- _Required action_:
Nothing below is to be printed except the lines between the line holding "Space group P2_12_12_1" and the line holding "S13 (0.7427, 0.3162, 0.6512)", inclusive, each exactly as it appears.

--- START ---

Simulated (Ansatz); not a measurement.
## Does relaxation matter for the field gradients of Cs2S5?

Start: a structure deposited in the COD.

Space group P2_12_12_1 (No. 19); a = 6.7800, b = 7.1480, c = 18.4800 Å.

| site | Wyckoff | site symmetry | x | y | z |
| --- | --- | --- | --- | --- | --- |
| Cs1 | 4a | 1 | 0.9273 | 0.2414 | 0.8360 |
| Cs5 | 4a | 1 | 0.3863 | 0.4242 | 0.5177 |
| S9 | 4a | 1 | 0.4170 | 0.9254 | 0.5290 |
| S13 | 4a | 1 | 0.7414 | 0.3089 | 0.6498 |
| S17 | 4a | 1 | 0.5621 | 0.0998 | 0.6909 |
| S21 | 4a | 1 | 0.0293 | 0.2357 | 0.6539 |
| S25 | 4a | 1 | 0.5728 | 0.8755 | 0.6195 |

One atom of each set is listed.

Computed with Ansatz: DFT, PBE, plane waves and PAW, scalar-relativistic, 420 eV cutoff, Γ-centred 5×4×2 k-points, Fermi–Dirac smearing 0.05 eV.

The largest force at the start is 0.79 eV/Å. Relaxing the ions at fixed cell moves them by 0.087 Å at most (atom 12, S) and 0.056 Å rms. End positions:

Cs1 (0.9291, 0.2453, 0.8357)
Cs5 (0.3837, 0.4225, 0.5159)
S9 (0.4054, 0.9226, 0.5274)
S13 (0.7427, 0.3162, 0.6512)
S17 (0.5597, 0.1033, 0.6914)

--- END ---

- _Exercise answer_:
Space group P2_12_12_1 (No. 19); a = 6.7800, b = 7.1480, c = 18.4800 Å.

| site | Wyckoff | site symmetry | x | y | z |
| --- | --- | --- | --- | --- | --- |
| Cs1 | 4a | 1 | 0.9273 | 0.2414 | 0.8360 |
| Cs5 | 4a | 1 | 0.3863 | 0.4242 | 0.5177 |
| S9 | 4a | 1 | 0.4170 | 0.9254 | 0.5290 |
| S13 | 4a | 1 | 0.7414 | 0.3089 | 0.6498 |
| S17 | 4a | 1 | 0.5621 | 0.0998 | 0.6909 |
| S21 | 4a | 1 | 0.0293 | 0.2357 | 0.6539 |
| S25 | 4a | 1 | 0.5728 | 0.8755 | 0.6195 |

One atom of each set is listed.

Computed with Ansatz: DFT, PBE, plane waves and PAW, scalar-relativistic, 420 eV cutoff, Γ-centred 5×4×2 k-points, Fermi–Dirac smearing 0.05 eV.

The largest force at the start is 0.79 eV/Å. Relaxing the ions at fixed cell moves them by 0.087 Å at most (atom 12, S) and 0.056 Å rms. End positions:

Cs1 (0.9291, 0.2453, 0.8357)
Cs5 (0.3837, 0.4225, 0.5159)
S9 (0.4054, 0.9226, 0.5274)
S13 (0.7427, 0.3162, 0.6512)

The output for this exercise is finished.